**Assigned task:**
Starting at the first line and ending at the last, reproduce the records below exactly.

**Dataset entries:**
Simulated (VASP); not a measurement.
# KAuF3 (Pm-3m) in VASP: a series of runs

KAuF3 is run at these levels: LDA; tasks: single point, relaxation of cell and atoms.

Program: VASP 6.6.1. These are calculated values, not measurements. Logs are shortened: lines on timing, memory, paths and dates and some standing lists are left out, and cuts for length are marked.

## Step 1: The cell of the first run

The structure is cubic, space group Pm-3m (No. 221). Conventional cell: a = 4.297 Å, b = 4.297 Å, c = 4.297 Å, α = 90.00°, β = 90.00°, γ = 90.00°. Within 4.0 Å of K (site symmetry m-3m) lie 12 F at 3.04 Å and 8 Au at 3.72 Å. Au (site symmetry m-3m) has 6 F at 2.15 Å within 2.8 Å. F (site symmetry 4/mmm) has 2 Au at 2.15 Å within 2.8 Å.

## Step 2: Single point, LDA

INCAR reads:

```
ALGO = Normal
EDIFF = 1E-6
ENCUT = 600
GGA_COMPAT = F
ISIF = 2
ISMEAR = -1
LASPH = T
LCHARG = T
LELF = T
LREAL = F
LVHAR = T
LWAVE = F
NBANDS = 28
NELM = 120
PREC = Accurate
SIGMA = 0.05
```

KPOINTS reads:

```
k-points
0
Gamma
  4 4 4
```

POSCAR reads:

**Task result:**
Simulated (VASP); not a measurement.
# KAuF3 (Pm-3m) in VASP: a series of runs

KAuF3 is run at these levels: LDA; tasks: single point, relaxation of cell and atoms.

Program: VASP 6.6.1. These are calculated values, not measurements. Logs are shortened: lines on timing, memory, paths and dates and some standing lists are left out, and cuts for length are marked.

## Step 1: The cell of the first run

The structure is cubic, space group Pm-3m (No. 221). Conventional cell: a = 4.297 Å, b = 4.297 Å, c = 4.297 Å, α = 90.00°, β = 90.00°, γ = 90.00°. Within 4.0 Å of K (site symmetry m-3m) lie 12 F at 3.04 Å and 8 Au at 3.72 Å. Au (site symmetry m-3m) has 6 F at 2.15 Å within 2.8 Å. F (site symmetry 4/mmm) has 2 Au at 2.15 Å within 2.8 Å.

## Step 2: Single point, LDA

INCAR reads:

```
ALGO = Normal
EDIFF = 1E-6
ENCUT = 600
GGA_COMPAT = F
ISIF = 2
ISMEAR = -1
LASPH = T
LCHARG = T
LELF = T
LREAL = F
LVHAR = T
LWAVE = F
NBANDS = 28
NELM = 120
PREC = Accurate
SIGMA = 0.05
```

KPOINTS reads:

```
k-points
0
Gamma
  4 4 4
```

POSCAR reads:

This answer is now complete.